STUDY MATERIAL START

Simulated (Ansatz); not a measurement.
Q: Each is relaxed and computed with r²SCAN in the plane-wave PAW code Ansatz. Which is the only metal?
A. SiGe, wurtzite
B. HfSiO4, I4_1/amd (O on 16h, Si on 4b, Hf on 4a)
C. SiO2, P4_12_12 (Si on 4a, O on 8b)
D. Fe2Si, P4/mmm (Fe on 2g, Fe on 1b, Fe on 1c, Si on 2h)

STUDY MATERIAL END

Everything in the material above should be output exactly.

= WRITTEN REPLY =
Simulated (Ansatz); not a measurement.
Q: Each is relaxed and computed with r²SCAN in the plane-wave PAW code Ansatz. Which is the only metal?
A. SiGe, wurtzite
B. HfSiO4, I4_1/amd (O on 16h, Si on 4b, Hf on 4a)
C. SiO2, P4_12_12 (Si on 4a, O on 8b)
D. Fe2Si, P4/mmm (Fe on 2g, Fe on 1b, Fe on 1c, Si on 2h)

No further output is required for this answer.